# EXERCISE:
From the first line through the last, transcribe the listing word for word.

(GIVEN DATA)

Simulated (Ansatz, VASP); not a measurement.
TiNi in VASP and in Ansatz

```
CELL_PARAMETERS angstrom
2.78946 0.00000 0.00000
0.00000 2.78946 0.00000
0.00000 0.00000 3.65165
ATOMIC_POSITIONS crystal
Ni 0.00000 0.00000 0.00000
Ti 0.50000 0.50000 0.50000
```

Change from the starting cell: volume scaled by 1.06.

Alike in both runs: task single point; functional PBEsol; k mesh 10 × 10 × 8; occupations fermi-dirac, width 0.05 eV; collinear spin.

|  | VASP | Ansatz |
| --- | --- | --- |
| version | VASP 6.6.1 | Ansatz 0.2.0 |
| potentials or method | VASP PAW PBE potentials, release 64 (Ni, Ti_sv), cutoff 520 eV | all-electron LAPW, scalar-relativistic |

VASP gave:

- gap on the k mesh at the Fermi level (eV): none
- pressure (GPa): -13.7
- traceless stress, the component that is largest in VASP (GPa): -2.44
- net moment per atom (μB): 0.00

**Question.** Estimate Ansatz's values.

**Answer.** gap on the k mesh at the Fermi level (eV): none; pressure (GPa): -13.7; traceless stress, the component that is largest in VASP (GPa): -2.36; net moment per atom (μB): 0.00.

(End GIVEN DATA)

# RESPONSE BOX:
Simulated (Ansatz, VASP); not a measurement.
TiNi in VASP and in Ansatz

```
CELL_PARAMETERS angstrom
2.78946 0.00000 0.00000
0.00000 2.78946 0.00000
0.00000 0.00000 3.65165
ATOMIC_POSITIONS crystal
Ni 0.00000 0.00000 0.00000
Ti 0.50000 0.50000 0.50000
```

Change from the starting cell: volume scaled by 1.06.

Alike in both runs: task single point; functional PBEsol; k mesh 10 × 10 × 8; occupations fermi-dirac, width 0.05 eV; collinear spin.

|  | VASP | Ansatz |
| --- | --- | --- |
| version | VASP 6.6.1 | Ansatz 0.2.0 |
| potentials or method | VASP PAW PBE potentials, release 64 (Ni, Ti_sv), cutoff 520 eV | all-electron LAPW, scalar-relativistic |

VASP gave:

- gap on the k mesh at the Fermi level (eV): none
- pressure (GPa): -13.7
- traceless stress, the component that is largest in VASP (GPa): -2.44
- net moment per atom (μB): 0.00

**Question.** Estimate Ansatz's values.

**Answer.** gap on the k mesh at the Fermi level (eV): none; pressure (GPa): -13.7; traceless stress, the component that is largest in VASP (GPa): -2.36; net moment per atom (μB): 0.00.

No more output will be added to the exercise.